> _The data_
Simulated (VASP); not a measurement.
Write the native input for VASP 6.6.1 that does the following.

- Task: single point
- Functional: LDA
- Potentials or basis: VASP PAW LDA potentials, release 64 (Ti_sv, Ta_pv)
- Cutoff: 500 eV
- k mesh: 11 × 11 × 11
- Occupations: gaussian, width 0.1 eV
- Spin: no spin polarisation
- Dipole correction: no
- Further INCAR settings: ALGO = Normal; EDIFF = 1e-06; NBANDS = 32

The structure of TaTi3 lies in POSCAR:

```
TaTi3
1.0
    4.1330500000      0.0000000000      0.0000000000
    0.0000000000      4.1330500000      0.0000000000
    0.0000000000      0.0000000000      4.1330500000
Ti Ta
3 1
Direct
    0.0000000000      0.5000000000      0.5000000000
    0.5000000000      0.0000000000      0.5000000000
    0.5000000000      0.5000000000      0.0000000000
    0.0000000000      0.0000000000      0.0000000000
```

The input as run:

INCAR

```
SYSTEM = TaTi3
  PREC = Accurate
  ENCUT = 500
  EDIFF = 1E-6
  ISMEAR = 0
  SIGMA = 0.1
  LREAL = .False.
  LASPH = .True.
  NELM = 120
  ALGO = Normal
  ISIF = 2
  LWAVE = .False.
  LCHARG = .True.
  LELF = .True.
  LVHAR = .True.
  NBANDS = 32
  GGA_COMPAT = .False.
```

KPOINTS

> _Work item_
Retype, exactly as written, everything from the first line of the data above through the line containing "- Occupations: gaussian, width 0.1 eV". Nothing else should appear.

> _Written answer_
Simulated (VASP); not a measurement.
Write the native input for VASP 6.6.1 that does the following.

- Task: single point
- Functional: LDA
- Potentials or basis: VASP PAW LDA potentials, release 64 (Ti_sv, Ta_pv)
- Cutoff: 500 eV
- k mesh: 11 × 11 × 11
- Occupations: gaussian, width 0.1 eV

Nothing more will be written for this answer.